[[ Dataset extract open ]]
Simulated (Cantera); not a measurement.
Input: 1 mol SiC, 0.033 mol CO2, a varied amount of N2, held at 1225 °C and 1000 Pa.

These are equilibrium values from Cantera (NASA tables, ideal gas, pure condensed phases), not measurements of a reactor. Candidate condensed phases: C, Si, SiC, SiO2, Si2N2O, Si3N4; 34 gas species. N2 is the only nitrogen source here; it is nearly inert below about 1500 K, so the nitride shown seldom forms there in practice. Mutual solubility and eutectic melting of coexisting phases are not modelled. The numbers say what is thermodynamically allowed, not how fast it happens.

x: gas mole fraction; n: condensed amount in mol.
[[ Dataset extract closed ]]

Work order: Retype the records in full, keeping every word as it is.

Task solution:
Simulated (Cantera); not a measurement.
Input: 1 mol SiC, 0.033 mol CO2, a varied amount of N2, held at 1225 °C and 1000 Pa.

These are equilibrium values from Cantera (NASA tables, ideal gas, pure condensed phases), not measurements of a reactor. Candidate condensed phases: C, Si, SiC, SiO2, Si2N2O, Si3N4; 34 gas species. N2 is the only nitrogen source here; it is nearly inert below about 1500 K, so the nitride shown seldom forms there in practice. Mutual solubility and eutectic melting of coexisting phases are not modelled. The numbers say what is thermodynamically allowed, not how fast it happens.

x: gas mole fraction; n: condensed amount in mol.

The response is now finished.